WORK INSTRUCTION :: Copy every record exactly as it appears in the data below.

**** RECORDED INFORMATION ****

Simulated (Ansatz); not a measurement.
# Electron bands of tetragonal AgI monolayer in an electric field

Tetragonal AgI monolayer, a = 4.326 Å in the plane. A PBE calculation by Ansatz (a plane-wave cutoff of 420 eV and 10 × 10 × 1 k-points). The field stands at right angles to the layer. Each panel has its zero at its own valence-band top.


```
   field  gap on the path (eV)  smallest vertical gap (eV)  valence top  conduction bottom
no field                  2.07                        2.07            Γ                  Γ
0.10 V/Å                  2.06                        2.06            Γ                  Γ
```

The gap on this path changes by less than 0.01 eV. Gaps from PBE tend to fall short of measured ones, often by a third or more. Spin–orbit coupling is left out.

****

REPLY ::
Simulated (Ansatz); not a measurement.
# Electron bands of tetragonal AgI monolayer in an electric field

Tetragonal AgI monolayer, a = 4.326 Å in the plane. A PBE calculation by Ansatz (a plane-wave cutoff of 420 eV and 10 × 10 × 1 k-points). The field stands at right angles to the layer. Each panel has its zero at its own valence-band top.


```
   field  gap on the path (eV)  smallest vertical gap (eV)  valence top  conduction bottom
no field                  2.07                        2.07            Γ                  Γ
0.10 V/Å                  2.06                        2.06            Γ                  Γ
```

The gap on this path changes by less than 0.01 eV. Gaps from PBE tend to fall short of measured ones, often by a third or more. Spin–orbit coupling is left out.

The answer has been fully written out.